→ Available data:
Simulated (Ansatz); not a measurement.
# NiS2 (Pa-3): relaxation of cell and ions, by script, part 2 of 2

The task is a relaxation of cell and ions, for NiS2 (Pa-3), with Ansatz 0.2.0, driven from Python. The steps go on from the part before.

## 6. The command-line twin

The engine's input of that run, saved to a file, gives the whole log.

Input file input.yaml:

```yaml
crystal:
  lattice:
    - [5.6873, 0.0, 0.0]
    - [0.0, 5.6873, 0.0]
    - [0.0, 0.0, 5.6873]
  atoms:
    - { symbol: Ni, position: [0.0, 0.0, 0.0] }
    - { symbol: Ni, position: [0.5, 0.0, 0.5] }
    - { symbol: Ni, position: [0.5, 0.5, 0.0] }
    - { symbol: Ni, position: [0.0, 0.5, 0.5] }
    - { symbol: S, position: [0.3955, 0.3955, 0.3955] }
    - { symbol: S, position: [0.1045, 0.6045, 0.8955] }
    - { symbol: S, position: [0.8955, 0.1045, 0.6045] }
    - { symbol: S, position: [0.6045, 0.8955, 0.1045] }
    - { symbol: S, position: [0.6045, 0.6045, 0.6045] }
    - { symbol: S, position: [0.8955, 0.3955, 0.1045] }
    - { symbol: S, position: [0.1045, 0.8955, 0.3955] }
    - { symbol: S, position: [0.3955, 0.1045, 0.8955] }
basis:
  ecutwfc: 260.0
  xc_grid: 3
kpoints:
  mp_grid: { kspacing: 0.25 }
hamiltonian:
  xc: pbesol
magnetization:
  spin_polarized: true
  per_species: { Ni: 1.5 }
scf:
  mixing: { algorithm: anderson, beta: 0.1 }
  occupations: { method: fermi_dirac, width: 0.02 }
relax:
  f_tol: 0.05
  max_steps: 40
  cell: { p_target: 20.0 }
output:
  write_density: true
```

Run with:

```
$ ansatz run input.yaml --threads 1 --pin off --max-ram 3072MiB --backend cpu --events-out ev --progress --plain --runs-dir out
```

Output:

→ Requirement:
Only the lines from the beginning of the material to the line containing "## 6. The command-line twin" should be echoed, verbatim and in full.

→ Answer area:
Simulated (Ansatz); not a measurement.
# NiS2 (Pa-3): relaxation of cell and ions, by script, part 2 of 2

The task is a relaxation of cell and ions, for NiS2 (Pa-3), with Ansatz 0.2.0, driven from Python. The steps go on from the part before.

## 6. The command-line twin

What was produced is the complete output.